(EXERCISE):
A word-for-word transcription of all the data is required.

(SOURCE DATA):
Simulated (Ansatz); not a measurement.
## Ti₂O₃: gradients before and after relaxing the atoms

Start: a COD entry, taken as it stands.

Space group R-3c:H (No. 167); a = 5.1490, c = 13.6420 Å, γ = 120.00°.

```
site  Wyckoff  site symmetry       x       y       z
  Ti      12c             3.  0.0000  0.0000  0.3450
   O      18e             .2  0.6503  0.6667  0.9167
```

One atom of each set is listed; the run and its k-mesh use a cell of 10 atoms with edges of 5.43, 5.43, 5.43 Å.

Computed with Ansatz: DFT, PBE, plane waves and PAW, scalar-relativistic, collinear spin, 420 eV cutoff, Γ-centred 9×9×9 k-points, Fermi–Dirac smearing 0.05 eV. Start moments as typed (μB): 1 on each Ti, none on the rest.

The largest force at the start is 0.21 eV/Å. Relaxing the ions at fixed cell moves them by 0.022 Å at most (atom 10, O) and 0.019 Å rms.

(EXPECTED ANSWER):
Simulated (Ansatz); not a measurement.
## Ti₂O₃: gradients before and after relaxing the atoms

Start: a COD entry, taken as it stands.

Space group R-3c:H (No. 167); a = 5.1490, c = 13.6420 Å, γ = 120.00°.

```
site  Wyckoff  site symmetry       x       y       z
  Ti      12c             3.  0.0000  0.0000  0.3450
   O      18e             .2  0.6503  0.6667  0.9167
```

One atom of each set is listed; the run and its k-mesh use a cell of 10 atoms with edges of 5.43, 5.43, 5.43 Å.

Computed with Ansatz: DFT, PBE, plane waves and PAW, scalar-relativistic, collinear spin, 420 eV cutoff, Γ-centred 9×9×9 k-points, Fermi–Dirac smearing 0.05 eV. Start moments as typed (μB): 1 on each Ti, none on the rest.

The largest force at the start is 0.21 eV/Å. Relaxing the ions at fixed cell moves them by 0.022 Å at most (atom 10, O) and 0.019 Å rms.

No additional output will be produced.